## Assignment
Starting at the first line of the data below, write out each line exactly until you reach the line containing "The depth is", and include that line too.

## Input data
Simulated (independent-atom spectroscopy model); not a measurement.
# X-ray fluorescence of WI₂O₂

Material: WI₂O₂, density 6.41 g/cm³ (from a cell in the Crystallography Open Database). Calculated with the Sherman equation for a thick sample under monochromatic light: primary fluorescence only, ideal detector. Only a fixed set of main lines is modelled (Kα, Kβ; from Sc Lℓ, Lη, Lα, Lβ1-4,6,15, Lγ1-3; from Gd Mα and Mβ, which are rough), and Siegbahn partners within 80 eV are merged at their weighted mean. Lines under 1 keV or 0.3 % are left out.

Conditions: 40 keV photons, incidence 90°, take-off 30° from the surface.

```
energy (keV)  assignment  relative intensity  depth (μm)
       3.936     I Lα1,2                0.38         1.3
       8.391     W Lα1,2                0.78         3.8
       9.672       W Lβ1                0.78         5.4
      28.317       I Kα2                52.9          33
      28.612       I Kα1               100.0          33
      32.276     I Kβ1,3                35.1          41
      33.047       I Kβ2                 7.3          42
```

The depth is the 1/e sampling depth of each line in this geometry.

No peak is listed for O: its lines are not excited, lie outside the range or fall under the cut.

## Exercise answer
Simulated (independent-atom spectroscopy model); not a measurement.
# X-ray fluorescence of WI₂O₂

Material: WI₂O₂, density 6.41 g/cm³ (from a cell in the Crystallography Open Database). Calculated with the Sherman equation for a thick sample under monochromatic light: primary fluorescence only, ideal detector. Only a fixed set of main lines is modelled (Kα, Kβ; from Sc Lℓ, Lη, Lα, Lβ1-4,6,15, Lγ1-3; from Gd Mα and Mβ, which are rough), and Siegbahn partners within 80 eV are merged at their weighted mean. Lines under 1 keV or 0.3 % are left out.

Conditions: 40 keV photons, incidence 90°, take-off 30° from the surface.

```
energy (keV)  assignment  relative intensity  depth (μm)
       3.936     I Lα1,2                0.38         1.3
       8.391     W Lα1,2                0.78         3.8
       9.672       W Lβ1                0.78         5.4
      28.317       I Kα2                52.9          33
      28.612       I Kα1               100.0          33
      32.276     I Kβ1,3                35.1          41
      33.047       I Kβ2                 7.3          42
```

The depth is the 1/e sampling depth of each line in this geometry.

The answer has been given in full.